-- Opening Marker --

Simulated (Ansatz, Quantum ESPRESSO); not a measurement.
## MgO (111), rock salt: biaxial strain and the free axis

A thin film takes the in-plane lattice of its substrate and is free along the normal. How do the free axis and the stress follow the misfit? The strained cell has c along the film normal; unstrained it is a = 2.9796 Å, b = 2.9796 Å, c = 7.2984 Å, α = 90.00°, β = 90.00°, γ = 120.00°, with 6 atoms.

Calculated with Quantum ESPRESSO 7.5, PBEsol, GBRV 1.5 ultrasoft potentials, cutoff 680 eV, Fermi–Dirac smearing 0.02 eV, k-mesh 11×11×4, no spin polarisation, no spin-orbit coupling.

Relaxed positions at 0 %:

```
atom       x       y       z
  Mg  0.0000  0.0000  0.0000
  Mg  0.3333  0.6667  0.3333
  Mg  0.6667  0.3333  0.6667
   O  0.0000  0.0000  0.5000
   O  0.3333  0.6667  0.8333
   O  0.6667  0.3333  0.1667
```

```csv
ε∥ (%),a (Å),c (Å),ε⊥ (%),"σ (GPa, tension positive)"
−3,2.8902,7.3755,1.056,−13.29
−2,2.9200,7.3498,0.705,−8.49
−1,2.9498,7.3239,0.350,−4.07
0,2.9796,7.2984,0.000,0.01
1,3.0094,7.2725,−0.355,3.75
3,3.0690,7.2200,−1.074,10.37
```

-- Closing Marker --

### WORK ORDER
Print every line of the material above exactly.

### YOUR RESPONSE
Simulated (Ansatz, Quantum ESPRESSO); not a measurement.
## MgO (111), rock salt: biaxial strain and the free axis

A thin film takes the in-plane lattice of its substrate and is free along the normal. How do the free axis and the stress follow the misfit? The strained cell has c along the film normal; unstrained it is a = 2.9796 Å, b = 2.9796 Å, c = 7.2984 Å, α = 90.00°, β = 90.00°, γ = 120.00°, with 6 atoms.

Calculated with Quantum ESPRESSO 7.5, PBEsol, GBRV 1.5 ultrasoft potentials, cutoff 680 eV, Fermi–Dirac smearing 0.02 eV, k-mesh 11×11×4, no spin polarisation, no spin-orbit coupling.

Relaxed positions at 0 %:

```
atom       x       y       z
  Mg  0.0000  0.0000  0.0000
  Mg  0.3333  0.6667  0.3333
  Mg  0.6667  0.3333  0.6667
   O  0.0000  0.0000  0.5000
   O  0.3333  0.6667  0.8333
   O  0.6667  0.3333  0.1667
```

```csv
ε∥ (%),a (Å),c (Å),ε⊥ (%),"σ (GPa, tension positive)"
−3,2.8902,7.3755,1.056,−13.29
−2,2.9200,7.3498,0.705,−8.49
−1,2.9498,7.3239,0.350,−4.07
0,2.9796,7.2984,0.000,0.01
1,3.0094,7.2725,−0.355,3.75
3,3.0690,7.2200,−1.074,10.37
```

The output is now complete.